----------
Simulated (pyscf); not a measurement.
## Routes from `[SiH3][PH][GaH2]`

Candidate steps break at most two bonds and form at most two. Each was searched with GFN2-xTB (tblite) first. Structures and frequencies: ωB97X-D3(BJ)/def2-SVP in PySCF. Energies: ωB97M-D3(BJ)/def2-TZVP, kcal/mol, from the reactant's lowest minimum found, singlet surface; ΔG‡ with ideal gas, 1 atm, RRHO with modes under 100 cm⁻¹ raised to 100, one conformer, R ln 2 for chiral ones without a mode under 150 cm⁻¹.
----------

→ Work instruction
Every record should be output precisely as it was given.

→ Answer section
Simulated (pyscf); not a measurement.
## Routes from `[SiH3][PH][GaH2]`

Candidate steps break at most two bonds and form at most two. Each was searched with GFN2-xTB (tblite) first. Structures and frequencies: ωB97X-D3(BJ)/def2-SVP in PySCF. Energies: ωB97M-D3(BJ)/def2-TZVP, kcal/mol, from the reactant's lowest minimum found, singlet surface; ΔG‡ with ideal gas, 1 atm, RRHO with modes under 100 cm⁻¹ raised to 100, one conformer, R ln 2 for chiral ones without a mode under 150 cm⁻¹.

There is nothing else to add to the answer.